[[ INFORMATION SHOWN, beginning ]]
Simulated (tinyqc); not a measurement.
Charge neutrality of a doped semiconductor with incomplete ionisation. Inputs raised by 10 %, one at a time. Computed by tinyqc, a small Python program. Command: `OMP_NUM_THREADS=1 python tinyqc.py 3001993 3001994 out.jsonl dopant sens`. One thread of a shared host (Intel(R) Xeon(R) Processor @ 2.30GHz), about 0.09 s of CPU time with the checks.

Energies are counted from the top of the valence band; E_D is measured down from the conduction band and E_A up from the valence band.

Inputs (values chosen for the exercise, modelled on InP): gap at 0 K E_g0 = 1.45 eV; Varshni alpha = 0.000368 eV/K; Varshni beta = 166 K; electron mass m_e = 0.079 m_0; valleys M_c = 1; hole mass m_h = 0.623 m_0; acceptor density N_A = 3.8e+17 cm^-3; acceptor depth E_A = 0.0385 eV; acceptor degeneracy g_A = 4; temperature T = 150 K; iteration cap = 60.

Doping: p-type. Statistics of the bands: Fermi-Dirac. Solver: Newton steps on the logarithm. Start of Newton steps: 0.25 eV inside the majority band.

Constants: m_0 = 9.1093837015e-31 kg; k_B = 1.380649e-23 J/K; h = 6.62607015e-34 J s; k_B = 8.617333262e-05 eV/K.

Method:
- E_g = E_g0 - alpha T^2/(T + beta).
[[ INFORMATION SHOWN, end ]]

■ **WORK REQUEST**:
The whole listing above is to be reproduced without any slip.

■ **TASK ANSWER**:
Simulated (tinyqc); not a measurement.
Charge neutrality of a doped semiconductor with incomplete ionisation. Inputs raised by 10 %, one at a time. Computed by tinyqc, a small Python program. Command: `OMP_NUM_THREADS=1 python tinyqc.py 3001993 3001994 out.jsonl dopant sens`. One thread of a shared host (Intel(R) Xeon(R) Processor @ 2.30GHz), about 0.09 s of CPU time with the checks.

Energies are counted from the top of the valence band; E_D is measured down from the conduction band and E_A up from the valence band.

Inputs (values chosen for the exercise, modelled on InP): gap at 0 K E_g0 = 1.45 eV; Varshni alpha = 0.000368 eV/K; Varshni beta = 166 K; electron mass m_e = 0.079 m_0; valleys M_c = 1; hole mass m_h = 0.623 m_0; acceptor density N_A = 3.8e+17 cm^-3; acceptor depth E_A = 0.0385 eV; acceptor degeneracy g_A = 4; temperature T = 150 K; iteration cap = 60.

Doping: p-type. Statistics of the bands: Fermi-Dirac. Solver: Newton steps on the logarithm. Start of Newton steps: 0.25 eV inside the majority band.

Constants: m_0 = 9.1093837015e-31 kg; k_B = 1.380649e-23 J/K; h = 6.62607015e-34 J s; k_B = 8.617333262e-05 eV/K.

Method:
- E_g = E_g0 - alpha T^2/(T + beta).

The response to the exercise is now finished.